▸ Dataset excerpts:
<<<<

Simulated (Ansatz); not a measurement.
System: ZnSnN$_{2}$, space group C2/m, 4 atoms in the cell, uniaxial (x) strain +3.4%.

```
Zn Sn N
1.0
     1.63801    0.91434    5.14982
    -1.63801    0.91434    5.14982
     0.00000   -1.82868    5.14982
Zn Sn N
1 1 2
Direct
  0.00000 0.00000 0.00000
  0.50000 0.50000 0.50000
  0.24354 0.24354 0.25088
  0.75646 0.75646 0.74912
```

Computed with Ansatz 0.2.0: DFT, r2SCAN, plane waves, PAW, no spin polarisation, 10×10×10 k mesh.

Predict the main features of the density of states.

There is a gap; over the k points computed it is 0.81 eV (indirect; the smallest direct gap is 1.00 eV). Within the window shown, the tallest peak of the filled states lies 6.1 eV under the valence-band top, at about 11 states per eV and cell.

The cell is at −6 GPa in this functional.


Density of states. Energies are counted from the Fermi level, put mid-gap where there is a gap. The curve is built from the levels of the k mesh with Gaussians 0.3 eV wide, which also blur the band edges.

>>>>

▸ Work item: Where the listing above reaches the line that contains "(x) strain +3.4%.", start retyping, and finish with the line that contains "Computed with Ansatz"; reproduce those lines exactly and no others.

▸ Exercise response:
System: ZnSnN$_{2}$, space group C2/m, 4 atoms in the cell, uniaxial (x) strain +3.4%.

```
Zn Sn N
1.0
     1.63801    0.91434    5.14982
    -1.63801    0.91434    5.14982
     0.00000   -1.82868    5.14982
Zn Sn N
1 1 2
Direct
  0.00000 0.00000 0.00000
  0.50000 0.50000 0.50000
  0.24354 0.24354 0.25088
  0.75646 0.75646 0.74912
```

Computed with Ansatz 0.2.0: DFT, r2SCAN, plane waves, PAW, no spin polarisation, 10×10×10 k mesh.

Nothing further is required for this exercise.